The entries should be given again so that each one matches the original exactly.

- Opening Delimiter -

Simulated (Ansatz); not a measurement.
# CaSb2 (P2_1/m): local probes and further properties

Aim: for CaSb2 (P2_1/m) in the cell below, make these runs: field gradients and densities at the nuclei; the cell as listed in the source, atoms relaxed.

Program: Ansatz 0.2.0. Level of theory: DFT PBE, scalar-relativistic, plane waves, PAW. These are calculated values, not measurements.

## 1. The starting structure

- Closing Delimiter -

Response
Simulated (Ansatz); not a measurement.
# CaSb2 (P2_1/m): local probes and further properties

Aim: for CaSb2 (P2_1/m) in the cell below, make these runs: field gradients and densities at the nuclei; the cell as listed in the source, atoms relaxed.

Program: Ansatz 0.2.0. Level of theory: DFT PBE, scalar-relativistic, plane waves, PAW. These are calculated values, not measurements.

## 1. The starting structure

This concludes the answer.